Action item:
For this exercise, return all the data exactly as it stands.

Extracted records:
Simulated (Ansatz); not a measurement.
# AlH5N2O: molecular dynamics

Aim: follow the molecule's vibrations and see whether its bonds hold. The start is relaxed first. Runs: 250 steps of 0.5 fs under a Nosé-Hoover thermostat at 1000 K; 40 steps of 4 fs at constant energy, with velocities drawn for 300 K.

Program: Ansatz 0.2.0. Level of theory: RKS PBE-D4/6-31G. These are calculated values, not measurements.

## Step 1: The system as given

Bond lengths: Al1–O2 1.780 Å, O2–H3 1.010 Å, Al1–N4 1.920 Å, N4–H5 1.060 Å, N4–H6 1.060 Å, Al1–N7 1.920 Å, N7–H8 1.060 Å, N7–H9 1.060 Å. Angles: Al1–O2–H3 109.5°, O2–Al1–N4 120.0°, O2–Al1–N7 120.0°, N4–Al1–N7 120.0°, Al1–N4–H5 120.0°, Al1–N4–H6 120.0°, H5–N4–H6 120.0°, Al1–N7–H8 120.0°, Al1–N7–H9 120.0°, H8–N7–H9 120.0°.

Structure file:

Exercise solution:
Simulated (Ansatz); not a measurement.
# AlH5N2O: molecular dynamics

Aim: follow the molecule's vibrations and see whether its bonds hold. The start is relaxed first. Runs: 250 steps of 0.5 fs under a Nosé-Hoover thermostat at 1000 K; 40 steps of 4 fs at constant energy, with velocities drawn for 300 K.

Program: Ansatz 0.2.0. Level of theory: RKS PBE-D4/6-31G. These are calculated values, not measurements.

## Step 1: The system as given

Bond lengths: Al1–O2 1.780 Å, O2–H3 1.010 Å, Al1–N4 1.920 Å, N4–H5 1.060 Å, N4–H6 1.060 Å, Al1–N7 1.920 Å, N7–H8 1.060 Å, N7–H9 1.060 Å. Angles: Al1–O2–H3 109.5°, O2–Al1–N4 120.0°, O2–Al1–N7 120.0°, N4–Al1–N7 120.0°, Al1–N4–H5 120.0°, Al1–N4–H6 120.0°, H5–N4–H6 120.0°, Al1–N7–H8 120.0°, Al1–N7–H9 120.0°, H8–N7–H9 120.0°.

Structure file:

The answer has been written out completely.